━━━
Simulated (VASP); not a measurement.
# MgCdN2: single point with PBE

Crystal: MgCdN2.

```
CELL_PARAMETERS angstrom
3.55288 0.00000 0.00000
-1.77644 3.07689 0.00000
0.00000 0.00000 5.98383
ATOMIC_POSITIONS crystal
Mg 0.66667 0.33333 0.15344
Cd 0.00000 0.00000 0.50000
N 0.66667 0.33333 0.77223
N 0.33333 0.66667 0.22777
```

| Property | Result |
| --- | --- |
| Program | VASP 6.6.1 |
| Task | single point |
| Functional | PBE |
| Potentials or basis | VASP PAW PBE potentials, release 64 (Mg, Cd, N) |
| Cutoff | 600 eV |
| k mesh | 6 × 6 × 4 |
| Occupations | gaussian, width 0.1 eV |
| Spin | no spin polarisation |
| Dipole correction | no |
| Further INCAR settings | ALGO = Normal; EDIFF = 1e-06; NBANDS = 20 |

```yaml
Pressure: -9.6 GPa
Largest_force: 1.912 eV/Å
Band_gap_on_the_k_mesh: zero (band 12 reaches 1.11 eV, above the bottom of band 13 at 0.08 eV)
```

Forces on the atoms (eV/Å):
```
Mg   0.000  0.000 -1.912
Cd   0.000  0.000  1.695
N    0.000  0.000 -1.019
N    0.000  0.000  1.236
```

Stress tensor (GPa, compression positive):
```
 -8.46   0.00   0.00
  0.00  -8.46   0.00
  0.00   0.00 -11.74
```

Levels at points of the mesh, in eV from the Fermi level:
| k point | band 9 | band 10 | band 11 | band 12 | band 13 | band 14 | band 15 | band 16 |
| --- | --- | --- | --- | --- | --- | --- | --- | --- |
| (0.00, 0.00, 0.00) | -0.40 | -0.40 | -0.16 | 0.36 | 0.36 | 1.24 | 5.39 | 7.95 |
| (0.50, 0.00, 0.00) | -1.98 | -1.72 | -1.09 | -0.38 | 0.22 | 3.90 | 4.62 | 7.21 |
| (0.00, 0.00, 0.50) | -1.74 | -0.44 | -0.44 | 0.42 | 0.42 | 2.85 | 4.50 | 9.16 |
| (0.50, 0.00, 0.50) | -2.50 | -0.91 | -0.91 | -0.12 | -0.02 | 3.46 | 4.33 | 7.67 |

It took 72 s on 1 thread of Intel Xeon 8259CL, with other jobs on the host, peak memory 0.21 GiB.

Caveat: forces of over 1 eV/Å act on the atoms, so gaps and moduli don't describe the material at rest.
━━━

Assignment: Could you retype exactly the lines from the first one of the records through the line containing "Levels at points", both included, and nothing more?

Result:
Simulated (VASP); not a measurement.
# MgCdN2: single point with PBE

Crystal: MgCdN2.

```
CELL_PARAMETERS angstrom
3.55288 0.00000 0.00000
-1.77644 3.07689 0.00000
0.00000 0.00000 5.98383
ATOMIC_POSITIONS crystal
Mg 0.66667 0.33333 0.15344
Cd 0.00000 0.00000 0.50000
N 0.66667 0.33333 0.77223
N 0.33333 0.66667 0.22777
```

| Property | Result |
| --- | --- |
| Program | VASP 6.6.1 |
| Task | single point |
| Functional | PBE |
| Potentials or basis | VASP PAW PBE potentials, release 64 (Mg, Cd, N) |
| Cutoff | 600 eV |
| k mesh | 6 × 6 × 4 |
| Occupations | gaussian, width 0.1 eV |
| Spin | no spin polarisation |
| Dipole correction | no |
| Further INCAR settings | ALGO = Normal; EDIFF = 1e-06; NBANDS = 20 |

```yaml
Pressure: -9.6 GPa
Largest_force: 1.912 eV/Å
Band_gap_on_the_k_mesh: zero (band 12 reaches 1.11 eV, above the bottom of band 13 at 0.08 eV)
```

Forces on the atoms (eV/Å):
```
Mg   0.000  0.000 -1.912
Cd   0.000  0.000  1.695
N    0.000  0.000 -1.019
N    0.000  0.000  1.236
```

Stress tensor (GPa, compression positive):
```
 -8.46   0.00   0.00
  0.00  -8.46   0.00
  0.00   0.00 -11.74
```

Levels at points of the mesh, in eV from the Fermi level:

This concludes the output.